▶ **EXERCISE**:
Repeat the records. Leave nothing out.

▶ **DATA FOR ANALYSIS**:
________

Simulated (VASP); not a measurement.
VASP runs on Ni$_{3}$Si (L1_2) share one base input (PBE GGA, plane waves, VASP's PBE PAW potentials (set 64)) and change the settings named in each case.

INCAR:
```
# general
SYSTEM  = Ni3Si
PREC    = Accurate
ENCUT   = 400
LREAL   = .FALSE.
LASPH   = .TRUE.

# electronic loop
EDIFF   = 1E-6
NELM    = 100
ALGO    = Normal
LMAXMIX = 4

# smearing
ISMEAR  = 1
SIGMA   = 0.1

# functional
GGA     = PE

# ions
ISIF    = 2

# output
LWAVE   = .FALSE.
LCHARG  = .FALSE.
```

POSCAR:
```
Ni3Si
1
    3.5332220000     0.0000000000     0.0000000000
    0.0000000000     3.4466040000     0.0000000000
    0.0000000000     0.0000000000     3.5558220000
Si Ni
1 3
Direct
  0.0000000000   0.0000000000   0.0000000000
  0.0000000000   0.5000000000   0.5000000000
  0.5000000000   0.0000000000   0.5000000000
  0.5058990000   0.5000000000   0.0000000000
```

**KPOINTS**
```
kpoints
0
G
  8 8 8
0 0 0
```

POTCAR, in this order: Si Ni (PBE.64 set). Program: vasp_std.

________

▶ **SOLUTION**:
Simulated (VASP); not a measurement.
VASP runs on Ni$_{3}$Si (L1_2) share one base input (PBE GGA, plane waves, VASP's PBE PAW potentials (set 64)) and change the settings named in each case.

INCAR:
```
# general
SYSTEM  = Ni3Si
PREC    = Accurate
ENCUT   = 400
LREAL   = .FALSE.
LASPH   = .TRUE.

# electronic loop
EDIFF   = 1E-6
NELM    = 100
ALGO    = Normal
LMAXMIX = 4

# smearing
ISMEAR  = 1
SIGMA   = 0.1

# functional
GGA     = PE

# ions
ISIF    = 2

# output
LWAVE   = .FALSE.
LCHARG  = .FALSE.
```

POSCAR:
```
Ni3Si
1
    3.5332220000     0.0000000000     0.0000000000
    0.0000000000     3.4466040000     0.0000000000
    0.0000000000     0.0000000000     3.5558220000
Si Ni
1 3
Direct
  0.0000000000   0.0000000000   0.0000000000
  0.0000000000   0.5000000000   0.5000000000
  0.5000000000   0.0000000000   0.5000000000
  0.5058990000   0.5000000000   0.0000000000
```

**KPOINTS**
```
kpoints
0
G
  8 8 8
0 0 0
```

POTCAR, in this order: Si Ni (PBE.64 set). Program: vasp_std.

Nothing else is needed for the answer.